BRIEF:
Repeat exactly what appears from the opening line of the listing to the line with "Give the CP2K", inclusive.

** Opening DATASET block **
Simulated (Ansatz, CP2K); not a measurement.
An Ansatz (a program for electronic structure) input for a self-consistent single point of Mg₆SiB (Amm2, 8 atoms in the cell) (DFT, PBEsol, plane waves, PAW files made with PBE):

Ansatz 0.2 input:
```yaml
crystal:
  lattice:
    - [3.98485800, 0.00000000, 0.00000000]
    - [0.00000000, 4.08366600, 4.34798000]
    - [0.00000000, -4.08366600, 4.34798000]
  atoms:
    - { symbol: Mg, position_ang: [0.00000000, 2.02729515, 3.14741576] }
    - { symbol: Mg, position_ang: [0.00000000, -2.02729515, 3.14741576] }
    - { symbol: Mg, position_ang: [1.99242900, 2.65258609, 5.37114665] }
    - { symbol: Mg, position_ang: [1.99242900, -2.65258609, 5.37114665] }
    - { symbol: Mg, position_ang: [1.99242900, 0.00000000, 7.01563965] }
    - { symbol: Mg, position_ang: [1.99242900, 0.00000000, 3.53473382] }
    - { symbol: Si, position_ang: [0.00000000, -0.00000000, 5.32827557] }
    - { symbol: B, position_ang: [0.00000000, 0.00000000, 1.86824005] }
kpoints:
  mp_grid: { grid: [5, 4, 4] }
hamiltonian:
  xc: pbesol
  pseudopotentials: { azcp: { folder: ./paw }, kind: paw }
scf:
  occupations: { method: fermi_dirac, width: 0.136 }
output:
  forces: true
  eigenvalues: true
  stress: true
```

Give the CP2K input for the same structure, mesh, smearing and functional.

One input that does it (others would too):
** Closing DATASET block **

RESPONSE AREA:
Simulated (Ansatz, CP2K); not a measurement.
An Ansatz (a program for electronic structure) input for a self-consistent single point of Mg₆SiB (Amm2, 8 atoms in the cell) (DFT, PBEsol, plane waves, PAW files made with PBE):

Ansatz 0.2 input:
```yaml
crystal:
  lattice:
    - [3.98485800, 0.00000000, 0.00000000]
    - [0.00000000, 4.08366600, 4.34798000]
    - [0.00000000, -4.08366600, 4.34798000]
  atoms:
    - { symbol: Mg, position_ang: [0.00000000, 2.02729515, 3.14741576] }
    - { symbol: Mg, position_ang: [0.00000000, -2.02729515, 3.14741576] }
    - { symbol: Mg, position_ang: [1.99242900, 2.65258609, 5.37114665] }
    - { symbol: Mg, position_ang: [1.99242900, -2.65258609, 5.37114665] }
    - { symbol: Mg, position_ang: [1.99242900, 0.00000000, 7.01563965] }
    - { symbol: Mg, position_ang: [1.99242900, 0.00000000, 3.53473382] }
    - { symbol: Si, position_ang: [0.00000000, -0.00000000, 5.32827557] }
    - { symbol: B, position_ang: [0.00000000, 0.00000000, 1.86824005] }
kpoints:
  mp_grid: { grid: [5, 4, 4] }
hamiltonian:
  xc: pbesol
  pseudopotentials: { azcp: { folder: ./paw }, kind: paw }
scf:
  occupations: { method: fermi_dirac, width: 0.136 }
output:
  forces: true
  eigenvalues: true
  stress: true
```

Give the CP2K input for the same structure, mesh, smearing and functional.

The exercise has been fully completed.